#### Data records
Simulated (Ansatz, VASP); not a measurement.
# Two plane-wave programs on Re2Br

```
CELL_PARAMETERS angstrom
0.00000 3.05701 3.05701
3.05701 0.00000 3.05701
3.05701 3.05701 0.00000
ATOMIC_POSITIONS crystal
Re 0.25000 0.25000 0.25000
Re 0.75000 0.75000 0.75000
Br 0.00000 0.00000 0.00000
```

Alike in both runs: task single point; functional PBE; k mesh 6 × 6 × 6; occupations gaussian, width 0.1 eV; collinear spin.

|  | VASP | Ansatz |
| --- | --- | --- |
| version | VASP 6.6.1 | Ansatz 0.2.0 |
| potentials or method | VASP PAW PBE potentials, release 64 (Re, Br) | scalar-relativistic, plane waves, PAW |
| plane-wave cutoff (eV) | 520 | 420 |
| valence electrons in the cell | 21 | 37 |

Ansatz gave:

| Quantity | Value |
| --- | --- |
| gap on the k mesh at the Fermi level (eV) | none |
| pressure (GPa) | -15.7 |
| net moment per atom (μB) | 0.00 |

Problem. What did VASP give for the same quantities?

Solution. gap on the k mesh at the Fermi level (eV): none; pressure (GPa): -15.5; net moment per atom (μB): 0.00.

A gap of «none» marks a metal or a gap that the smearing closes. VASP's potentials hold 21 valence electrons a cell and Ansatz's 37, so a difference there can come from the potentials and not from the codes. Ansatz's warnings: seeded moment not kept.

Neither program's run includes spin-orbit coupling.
########

__Brief__: Please give an exact copy of the lines above, beginning with the line containing "waves, PAW |" and running through the line containing "Problem. What did", and of no other lines.

__Response box__:
| potentials or method | VASP PAW PBE potentials, release 64 (Re, Br) | scalar-relativistic, plane waves, PAW |
| plane-wave cutoff (eV) | 520 | 420 |
| valence electrons in the cell | 21 | 37 |

Ansatz gave:

| Quantity | Value |
| --- | --- |
| gap on the k mesh at the Fermi level (eV) | none |
| pressure (GPa) | -15.7 |
| net moment per atom (μB) | 0.00 |

Problem. What did VASP give for the same quantities?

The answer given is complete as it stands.